WORK TASK: Please reproduce the full listing exactly, with nothing added.

Segment Open

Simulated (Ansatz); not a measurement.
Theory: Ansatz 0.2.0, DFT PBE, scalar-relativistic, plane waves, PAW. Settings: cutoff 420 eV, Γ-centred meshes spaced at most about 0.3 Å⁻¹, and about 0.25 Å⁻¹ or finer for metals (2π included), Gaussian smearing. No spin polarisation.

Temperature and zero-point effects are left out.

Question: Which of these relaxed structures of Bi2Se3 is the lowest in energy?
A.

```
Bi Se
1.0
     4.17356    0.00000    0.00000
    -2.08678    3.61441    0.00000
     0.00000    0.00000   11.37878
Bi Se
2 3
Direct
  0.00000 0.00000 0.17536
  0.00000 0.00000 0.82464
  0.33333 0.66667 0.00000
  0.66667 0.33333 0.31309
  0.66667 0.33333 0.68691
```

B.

Segment Closed

WRITTEN SOLUTION:
Simulated (Ansatz); not a measurement.
Theory: Ansatz 0.2.0, DFT PBE, scalar-relativistic, plane waves, PAW. Settings: cutoff 420 eV, Γ-centred meshes spaced at most about 0.3 Å⁻¹, and about 0.25 Å⁻¹ or finer for metals (2π included), Gaussian smearing. No spin polarisation.

Temperature and zero-point effects are left out.

Question: Which of these relaxed structures of Bi2Se3 is the lowest in energy?
A.

```
Bi Se
1.0
     4.17356    0.00000    0.00000
    -2.08678    3.61441    0.00000
     0.00000    0.00000   11.37878
Bi Se
2 3
Direct
  0.00000 0.00000 0.17536
  0.00000 0.00000 0.82464
  0.33333 0.66667 0.00000
  0.66667 0.33333 0.31309
  0.66667 0.33333 0.68691
```

B.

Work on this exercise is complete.